Source information:
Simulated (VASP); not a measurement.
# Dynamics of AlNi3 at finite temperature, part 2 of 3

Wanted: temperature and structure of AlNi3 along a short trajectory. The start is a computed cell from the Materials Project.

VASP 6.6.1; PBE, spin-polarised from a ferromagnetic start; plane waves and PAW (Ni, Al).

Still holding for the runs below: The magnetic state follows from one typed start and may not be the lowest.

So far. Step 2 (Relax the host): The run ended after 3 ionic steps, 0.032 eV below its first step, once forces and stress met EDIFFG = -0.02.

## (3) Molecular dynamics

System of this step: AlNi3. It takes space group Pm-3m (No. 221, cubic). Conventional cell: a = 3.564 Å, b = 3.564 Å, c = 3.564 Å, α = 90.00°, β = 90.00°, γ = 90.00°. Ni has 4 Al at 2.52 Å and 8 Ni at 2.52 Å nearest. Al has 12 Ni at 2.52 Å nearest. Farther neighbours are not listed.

Requirement:
Every line of the material should come back unchanged.

Reply:
Simulated (VASP); not a measurement.
# Dynamics of AlNi3 at finite temperature, part 2 of 3

Wanted: temperature and structure of AlNi3 along a short trajectory. The start is a computed cell from the Materials Project.

VASP 6.6.1; PBE, spin-polarised from a ferromagnetic start; plane waves and PAW (Ni, Al).

Still holding for the runs below: The magnetic state follows from one typed start and may not be the lowest.

So far. Step 2 (Relax the host): The run ended after 3 ionic steps, 0.032 eV below its first step, once forces and stress met EDIFFG = -0.02.

## (3) Molecular dynamics

System of this step: AlNi3. It takes space group Pm-3m (No. 221, cubic). Conventional cell: a = 3.564 Å, b = 3.564 Å, c = 3.564 Å, α = 90.00°, β = 90.00°, γ = 90.00°. Ni has 4 Al at 2.52 Å and 8 Ni at 2.52 Å nearest. Al has 12 Ni at 2.52 Å nearest. Farther neighbours are not listed.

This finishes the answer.